**Assignment:**
Every line of the material below should be repeated exactly.

**Stored data:**
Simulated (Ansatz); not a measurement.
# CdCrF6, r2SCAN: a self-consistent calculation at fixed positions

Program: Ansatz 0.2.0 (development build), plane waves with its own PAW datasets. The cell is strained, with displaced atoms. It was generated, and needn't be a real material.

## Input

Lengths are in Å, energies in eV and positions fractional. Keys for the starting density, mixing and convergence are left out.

**Written response:**
Simulated (Ansatz); not a measurement.
# CdCrF6, r2SCAN: a self-consistent calculation at fixed positions

Program: Ansatz 0.2.0 (development build), plane waves with its own PAW datasets. The cell is strained, with displaced atoms. It was generated, and needn't be a real material.

## Input

Lengths are in Å, energies in eV and positions fractional. Keys for the starting density, mixing and convergence are left out.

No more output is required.